——————————

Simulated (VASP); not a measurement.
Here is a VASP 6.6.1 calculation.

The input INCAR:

——————————

Each record is to be restated word for word.

Simulated (VASP); not a measurement.
Here is a VASP 6.6.1 calculation.

The input INCAR:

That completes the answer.